### Assigned task
Write out all of the lines below, exactly and completely.

### Supplied material
★ ★ ★ ★

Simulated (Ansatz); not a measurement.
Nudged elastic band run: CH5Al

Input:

★ ★ ★ ★

### Task result
Simulated (Ansatz); not a measurement.
Nudged elastic band run: CH5Al

Input:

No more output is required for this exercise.